WORK TASK:
From the records below, please repeat exactly the line that has "Two geometries of", the line that has "Which one is relaxed?", and every line between them, and nothing else.

SOURCE MATERIAL:
=== Section Start ===
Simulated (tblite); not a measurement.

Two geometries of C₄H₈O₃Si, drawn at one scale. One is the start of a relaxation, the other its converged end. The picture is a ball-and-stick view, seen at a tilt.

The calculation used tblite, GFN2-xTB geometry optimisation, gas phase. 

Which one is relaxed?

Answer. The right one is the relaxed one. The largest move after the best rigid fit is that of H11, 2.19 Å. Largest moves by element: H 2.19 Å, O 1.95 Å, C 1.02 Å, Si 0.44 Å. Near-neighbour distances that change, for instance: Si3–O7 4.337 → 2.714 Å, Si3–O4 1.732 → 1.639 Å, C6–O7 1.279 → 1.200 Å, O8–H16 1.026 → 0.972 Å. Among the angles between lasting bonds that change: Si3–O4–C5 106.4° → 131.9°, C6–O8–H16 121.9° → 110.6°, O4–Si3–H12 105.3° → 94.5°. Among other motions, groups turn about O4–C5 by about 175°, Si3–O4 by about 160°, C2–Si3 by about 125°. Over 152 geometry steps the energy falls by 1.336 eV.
=== Section End ===

WRITTEN SOLUTION:
Two geometries of C₄H₈O₃Si, drawn at one scale. One is the start of a relaxation, the other its converged end. The picture is a ball-and-stick view, seen at a tilt.

The calculation used tblite, GFN2-xTB geometry optimisation, gas phase. 

Which one is relaxed?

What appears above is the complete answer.